WORK ORDER: Write out the entries below exactly. End with the line that contains "Numbers of over".

DATA SECTION:
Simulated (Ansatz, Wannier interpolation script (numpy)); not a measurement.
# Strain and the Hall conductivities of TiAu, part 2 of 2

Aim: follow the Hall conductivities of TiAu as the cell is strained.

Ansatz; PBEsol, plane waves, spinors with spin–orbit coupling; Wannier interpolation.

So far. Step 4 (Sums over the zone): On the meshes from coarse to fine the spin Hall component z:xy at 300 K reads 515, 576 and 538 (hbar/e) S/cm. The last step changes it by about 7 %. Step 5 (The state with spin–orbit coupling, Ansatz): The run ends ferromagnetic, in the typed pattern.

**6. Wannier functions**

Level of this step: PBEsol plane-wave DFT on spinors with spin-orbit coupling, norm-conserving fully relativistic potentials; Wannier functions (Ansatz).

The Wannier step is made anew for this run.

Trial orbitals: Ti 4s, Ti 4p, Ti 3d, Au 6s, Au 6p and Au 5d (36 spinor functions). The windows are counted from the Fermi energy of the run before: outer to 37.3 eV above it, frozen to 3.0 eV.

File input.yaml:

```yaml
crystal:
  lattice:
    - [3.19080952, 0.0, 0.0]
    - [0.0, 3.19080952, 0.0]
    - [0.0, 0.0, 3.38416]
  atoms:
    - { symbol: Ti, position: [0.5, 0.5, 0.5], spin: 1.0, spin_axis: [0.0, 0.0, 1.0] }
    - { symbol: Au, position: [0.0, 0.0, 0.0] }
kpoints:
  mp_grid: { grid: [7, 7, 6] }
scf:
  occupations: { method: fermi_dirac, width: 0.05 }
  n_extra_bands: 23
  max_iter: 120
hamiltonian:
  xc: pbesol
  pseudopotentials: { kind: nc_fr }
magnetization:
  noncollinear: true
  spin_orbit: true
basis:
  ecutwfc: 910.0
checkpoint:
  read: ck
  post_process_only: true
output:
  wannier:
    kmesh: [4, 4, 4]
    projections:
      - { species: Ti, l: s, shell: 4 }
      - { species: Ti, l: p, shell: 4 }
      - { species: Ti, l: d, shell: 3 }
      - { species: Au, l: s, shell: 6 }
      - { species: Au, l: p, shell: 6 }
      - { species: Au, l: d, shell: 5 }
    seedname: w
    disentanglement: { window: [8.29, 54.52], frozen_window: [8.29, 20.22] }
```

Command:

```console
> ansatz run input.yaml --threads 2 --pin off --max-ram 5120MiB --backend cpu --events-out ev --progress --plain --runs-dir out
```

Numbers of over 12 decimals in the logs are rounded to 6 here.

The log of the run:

PROBLEM SOLUTION:
Simulated (Ansatz, Wannier interpolation script (numpy)); not a measurement.
# Strain and the Hall conductivities of TiAu, part 2 of 2

Aim: follow the Hall conductivities of TiAu as the cell is strained.

Ansatz; PBEsol, plane waves, spinors with spin–orbit coupling; Wannier interpolation.

So far. Step 4 (Sums over the zone): On the meshes from coarse to fine the spin Hall component z:xy at 300 K reads 515, 576 and 538 (hbar/e) S/cm. The last step changes it by about 7 %. Step 5 (The state with spin–orbit coupling, Ansatz): The run ends ferromagnetic, in the typed pattern.

**6. Wannier functions**

Level of this step: PBEsol plane-wave DFT on spinors with spin-orbit coupling, norm-conserving fully relativistic potentials; Wannier functions (Ansatz).

The Wannier step is made anew for this run.

Trial orbitals: Ti 4s, Ti 4p, Ti 3d, Au 6s, Au 6p and Au 5d (36 spinor functions). The windows are counted from the Fermi energy of the run before: outer to 37.3 eV above it, frozen to 3.0 eV.

File input.yaml:

```yaml
crystal:
  lattice:
    - [3.19080952, 0.0, 0.0]
    - [0.0, 3.19080952, 0.0]
    - [0.0, 0.0, 3.38416]
  atoms:
    - { symbol: Ti, position: [0.5, 0.5, 0.5], spin: 1.0, spin_axis: [0.0, 0.0, 1.0] }
    - { symbol: Au, position: [0.0, 0.0, 0.0] }
kpoints:
  mp_grid: { grid: [7, 7, 6] }
scf:
  occupations: { method: fermi_dirac, width: 0.05 }
  n_extra_bands: 23
  max_iter: 120
hamiltonian:
  xc: pbesol
  pseudopotentials: { kind: nc_fr }
magnetization:
  noncollinear: true
  spin_orbit: true
basis:
  ecutwfc: 910.0
checkpoint:
  read: ck
  post_process_only: true
output:
  wannier:
    kmesh: [4, 4, 4]
    projections:
      - { species: Ti, l: s, shell: 4 }
      - { species: Ti, l: p, shell: 4 }
      - { species: Ti, l: d, shell: 3 }
      - { species: Au, l: s, shell: 6 }
      - { species: Au, l: p, shell: 6 }
      - { species: Au, l: d, shell: 5 }
    seedname: w
    disentanglement: { window: [8.29, 54.52], frozen_window: [8.29, 20.22] }
```

Command:

```console
> ansatz run input.yaml --threads 2 --pin off --max-ram 5120MiB --backend cpu --events-out ev --progress --plain --runs-dir out
```

Numbers of over 12 decimals in the logs are rounded to 6 here.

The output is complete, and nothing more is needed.